> [Raw data]:
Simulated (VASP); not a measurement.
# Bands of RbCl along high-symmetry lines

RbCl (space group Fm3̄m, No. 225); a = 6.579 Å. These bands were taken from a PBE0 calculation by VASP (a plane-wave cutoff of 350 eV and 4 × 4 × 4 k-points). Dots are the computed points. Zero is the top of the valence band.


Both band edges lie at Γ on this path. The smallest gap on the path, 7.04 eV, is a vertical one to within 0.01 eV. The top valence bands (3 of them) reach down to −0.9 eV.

> [Required action]:
Each line from the first line of the listing through the line with "RbCl (space group" must be output exactly, both ends included, and no other line may appear.

> [Exercise response]:
Simulated (VASP); not a measurement.
# Bands of RbCl along high-symmetry lines

RbCl (space group Fm3̄m, No. 225); a = 6.579 Å. These bands were taken from a PBE0 calculation by VASP (a plane-wave cutoff of 350 eV and 4 × 4 × 4 k-points). Dots are the computed points. Zero is the top of the valence band.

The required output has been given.